**Task item:** Word for word, return the lines from the top of the listing to the line containing "These are results", both ends included, and no others.

**Extracted information:**
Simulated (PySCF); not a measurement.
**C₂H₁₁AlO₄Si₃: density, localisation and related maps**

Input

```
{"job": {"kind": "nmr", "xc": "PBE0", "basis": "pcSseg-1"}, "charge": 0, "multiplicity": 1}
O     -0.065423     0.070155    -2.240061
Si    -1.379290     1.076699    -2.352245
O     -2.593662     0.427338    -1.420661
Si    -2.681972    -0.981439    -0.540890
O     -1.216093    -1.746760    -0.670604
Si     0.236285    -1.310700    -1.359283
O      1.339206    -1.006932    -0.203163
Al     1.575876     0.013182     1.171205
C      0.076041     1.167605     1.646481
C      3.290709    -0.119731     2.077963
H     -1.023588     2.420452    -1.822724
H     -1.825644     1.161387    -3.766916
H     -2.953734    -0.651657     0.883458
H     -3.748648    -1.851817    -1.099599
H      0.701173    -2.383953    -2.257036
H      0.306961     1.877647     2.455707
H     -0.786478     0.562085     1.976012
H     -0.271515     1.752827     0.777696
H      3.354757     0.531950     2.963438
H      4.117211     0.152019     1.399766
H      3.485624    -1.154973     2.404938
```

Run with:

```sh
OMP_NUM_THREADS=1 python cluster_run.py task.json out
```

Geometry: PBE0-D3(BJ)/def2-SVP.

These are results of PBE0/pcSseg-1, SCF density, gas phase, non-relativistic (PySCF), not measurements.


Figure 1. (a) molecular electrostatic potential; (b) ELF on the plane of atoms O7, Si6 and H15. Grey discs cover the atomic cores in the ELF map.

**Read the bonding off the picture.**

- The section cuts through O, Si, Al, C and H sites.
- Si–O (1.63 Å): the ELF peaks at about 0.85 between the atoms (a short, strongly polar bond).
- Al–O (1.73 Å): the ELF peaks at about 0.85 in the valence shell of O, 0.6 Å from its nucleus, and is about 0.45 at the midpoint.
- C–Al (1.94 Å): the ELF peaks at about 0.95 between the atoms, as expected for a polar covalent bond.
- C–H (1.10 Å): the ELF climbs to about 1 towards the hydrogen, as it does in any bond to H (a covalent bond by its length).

**Your solution:**
Simulated (PySCF); not a measurement.
**C₂H₁₁AlO₄Si₃: density, localisation and related maps**

Input

```
{"job": {"kind": "nmr", "xc": "PBE0", "basis": "pcSseg-1"}, "charge": 0, "multiplicity": 1}
O     -0.065423     0.070155    -2.240061
Si    -1.379290     1.076699    -2.352245
O     -2.593662     0.427338    -1.420661
Si    -2.681972    -0.981439    -0.540890
O     -1.216093    -1.746760    -0.670604
Si     0.236285    -1.310700    -1.359283
O      1.339206    -1.006932    -0.203163
Al     1.575876     0.013182     1.171205
C      0.076041     1.167605     1.646481
C      3.290709    -0.119731     2.077963
H     -1.023588     2.420452    -1.822724
H     -1.825644     1.161387    -3.766916
H     -2.953734    -0.651657     0.883458
H     -3.748648    -1.851817    -1.099599
H      0.701173    -2.383953    -2.257036
H      0.306961     1.877647     2.455707
H     -0.786478     0.562085     1.976012
H     -0.271515     1.752827     0.777696
H      3.354757     0.531950     2.963438
H      4.117211     0.152019     1.399766
H      3.485624    -1.154973     2.404938
```

Run with:

```sh
OMP_NUM_THREADS=1 python cluster_run.py task.json out
```

Geometry: PBE0-D3(BJ)/def2-SVP.

These are results of PBE0/pcSseg-1, SCF density, gas phase, non-relativistic (PySCF), not measurements.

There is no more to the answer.